● **Work order**:
Type again, exactly, the lines below from the start through the line that includes "Atoms that lie".

● **Recorded data**:
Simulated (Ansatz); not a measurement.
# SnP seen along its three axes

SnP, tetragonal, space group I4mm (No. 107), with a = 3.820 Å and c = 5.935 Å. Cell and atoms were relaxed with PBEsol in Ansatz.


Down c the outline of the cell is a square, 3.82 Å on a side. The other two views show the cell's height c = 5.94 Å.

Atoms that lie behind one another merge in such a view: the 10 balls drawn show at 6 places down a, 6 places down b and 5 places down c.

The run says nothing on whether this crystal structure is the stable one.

● **Exercise solution**:
Simulated (Ansatz); not a measurement.
# SnP seen along its three axes

SnP, tetragonal, space group I4mm (No. 107), with a = 3.820 Å and c = 5.935 Å. Cell and atoms were relaxed with PBEsol in Ansatz.


Down c the outline of the cell is a square, 3.82 Å on a side. The other two views show the cell's height c = 5.94 Å.

Atoms that lie behind one another merge in such a view: the 10 balls drawn show at 6 places down a, 6 places down b and 5 places down c.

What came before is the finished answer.